-------------------------

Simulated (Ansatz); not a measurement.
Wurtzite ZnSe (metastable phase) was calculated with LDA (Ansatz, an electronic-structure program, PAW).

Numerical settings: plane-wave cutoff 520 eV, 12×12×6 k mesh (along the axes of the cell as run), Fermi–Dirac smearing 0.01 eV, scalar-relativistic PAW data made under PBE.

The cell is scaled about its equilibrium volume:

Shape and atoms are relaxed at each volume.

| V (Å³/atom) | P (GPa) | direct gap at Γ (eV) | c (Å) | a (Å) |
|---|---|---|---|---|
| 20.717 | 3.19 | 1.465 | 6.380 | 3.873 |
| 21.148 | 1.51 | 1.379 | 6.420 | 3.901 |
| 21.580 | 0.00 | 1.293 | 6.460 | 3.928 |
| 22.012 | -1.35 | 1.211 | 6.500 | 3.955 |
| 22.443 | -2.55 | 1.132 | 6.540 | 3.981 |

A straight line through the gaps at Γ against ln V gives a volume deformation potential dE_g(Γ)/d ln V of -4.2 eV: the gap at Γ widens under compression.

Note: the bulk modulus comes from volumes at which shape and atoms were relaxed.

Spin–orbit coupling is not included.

-------------------------

* **TASK ITEM**: Retype each of the records, word for word, with nothing added or dropped.

* **RESPONSE AREA**:
Simulated (Ansatz); not a measurement.
Wurtzite ZnSe (metastable phase) was calculated with LDA (Ansatz, an electronic-structure program, PAW).

Numerical settings: plane-wave cutoff 520 eV, 12×12×6 k mesh (along the axes of the cell as run), Fermi–Dirac smearing 0.01 eV, scalar-relativistic PAW data made under PBE.

The cell is scaled about its equilibrium volume:

Shape and atoms are relaxed at each volume.

| V (Å³/atom) | P (GPa) | direct gap at Γ (eV) | c (Å) | a (Å) |
|---|---|---|---|---|
| 20.717 | 3.19 | 1.465 | 6.380 | 3.873 |
| 21.148 | 1.51 | 1.379 | 6.420 | 3.901 |
| 21.580 | 0.00 | 1.293 | 6.460 | 3.928 |
| 22.012 | -1.35 | 1.211 | 6.500 | 3.955 |
| 22.443 | -2.55 | 1.132 | 6.540 | 3.981 |

A straight line through the gaps at Γ against ln V gives a volume deformation potential dE_g(Γ)/d ln V of -4.2 eV: the gap at Γ widens under compression.

Note: the bulk modulus comes from volumes at which shape and atoms were relaxed.

Spin–orbit coupling is not included.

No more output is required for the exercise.